*** EXCERPTED DATA Section Begins ***
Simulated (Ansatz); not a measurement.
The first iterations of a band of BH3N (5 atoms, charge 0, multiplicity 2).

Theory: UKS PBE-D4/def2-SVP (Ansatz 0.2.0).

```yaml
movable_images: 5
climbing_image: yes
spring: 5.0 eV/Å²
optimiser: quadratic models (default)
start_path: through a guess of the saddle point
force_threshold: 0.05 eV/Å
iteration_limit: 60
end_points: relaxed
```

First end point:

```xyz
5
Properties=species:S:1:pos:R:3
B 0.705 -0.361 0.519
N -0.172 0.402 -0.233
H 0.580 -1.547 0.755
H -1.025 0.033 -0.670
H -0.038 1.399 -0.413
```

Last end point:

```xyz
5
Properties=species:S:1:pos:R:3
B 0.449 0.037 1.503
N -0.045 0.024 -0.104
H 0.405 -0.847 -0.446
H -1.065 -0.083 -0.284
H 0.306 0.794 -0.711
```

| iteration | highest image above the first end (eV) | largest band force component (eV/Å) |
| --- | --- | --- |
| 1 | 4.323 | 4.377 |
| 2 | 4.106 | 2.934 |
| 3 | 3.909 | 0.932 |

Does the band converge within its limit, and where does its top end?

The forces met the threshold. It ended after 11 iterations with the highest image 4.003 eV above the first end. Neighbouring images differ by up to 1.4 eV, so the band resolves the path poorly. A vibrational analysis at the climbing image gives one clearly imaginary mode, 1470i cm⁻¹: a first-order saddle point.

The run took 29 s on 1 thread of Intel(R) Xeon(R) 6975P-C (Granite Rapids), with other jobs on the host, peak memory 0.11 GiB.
*** EXCERPTED DATA Section Ends ***

WORK REQUEST ▸ Each line from the top of the material above, through the one that contains "The forces met", should be restated word for word.

EXERCISE RESULT ▸
Simulated (Ansatz); not a measurement.
The first iterations of a band of BH3N (5 atoms, charge 0, multiplicity 2).

Theory: UKS PBE-D4/def2-SVP (Ansatz 0.2.0).

```yaml
movable_images: 5
climbing_image: yes
spring: 5.0 eV/Å²
optimiser: quadratic models (default)
start_path: through a guess of the saddle point
force_threshold: 0.05 eV/Å
iteration_limit: 60
end_points: relaxed
```

First end point:

```xyz
5
Properties=species:S:1:pos:R:3
B 0.705 -0.361 0.519
N -0.172 0.402 -0.233
H 0.580 -1.547 0.755
H -1.025 0.033 -0.670
H -0.038 1.399 -0.413
```

Last end point:

```xyz
5
Properties=species:S:1:pos:R:3
B 0.449 0.037 1.503
N -0.045 0.024 -0.104
H 0.405 -0.847 -0.446
H -1.065 -0.083 -0.284
H 0.306 0.794 -0.711
```

| iteration | highest image above the first end (eV) | largest band force component (eV/Å) |
| --- | --- | --- |
| 1 | 4.323 | 4.377 |
| 2 | 4.106 | 2.934 |
| 3 | 3.909 | 0.932 |

Does the band converge within its limit, and where does its top end?

The forces met the threshold. It ended after 11 iterations with the highest image 4.003 eV above the first end. Neighbouring images differ by up to 1.4 eV, so the band resolves the path poorly. A vibrational analysis at the climbing image gives one clearly imaginary mode, 1470i cm⁻¹: a first-order saddle point.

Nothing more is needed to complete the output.